▸ **WORK ORDER**
Starting at the first line of the data below, write out each line exactly until you reach the line containing "The questions are", and include that line too.

▸ **LISTED RECORDS**
# # # #
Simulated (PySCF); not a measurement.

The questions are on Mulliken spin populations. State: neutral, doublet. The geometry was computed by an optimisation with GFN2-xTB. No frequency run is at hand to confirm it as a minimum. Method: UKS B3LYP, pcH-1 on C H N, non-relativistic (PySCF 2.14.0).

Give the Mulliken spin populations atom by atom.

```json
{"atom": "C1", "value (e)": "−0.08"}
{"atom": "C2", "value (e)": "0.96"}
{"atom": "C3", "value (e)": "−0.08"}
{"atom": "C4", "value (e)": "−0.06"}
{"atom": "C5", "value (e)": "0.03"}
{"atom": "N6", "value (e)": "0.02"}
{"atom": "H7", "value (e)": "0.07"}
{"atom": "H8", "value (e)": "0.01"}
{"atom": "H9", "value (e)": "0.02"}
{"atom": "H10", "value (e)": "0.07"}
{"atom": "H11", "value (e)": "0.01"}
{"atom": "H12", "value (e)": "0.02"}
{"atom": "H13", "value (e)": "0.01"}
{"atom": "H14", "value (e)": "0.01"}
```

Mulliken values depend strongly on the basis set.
# # # #

▸ **RESPONSE**
Simulated (PySCF); not a measurement.

The questions are on Mulliken spin populations. State: neutral, doublet. The geometry was computed by an optimisation with GFN2-xTB. No frequency run is at hand to confirm it as a minimum. Method: UKS B3LYP, pcH-1 on C H N, non-relativistic (PySCF 2.14.0).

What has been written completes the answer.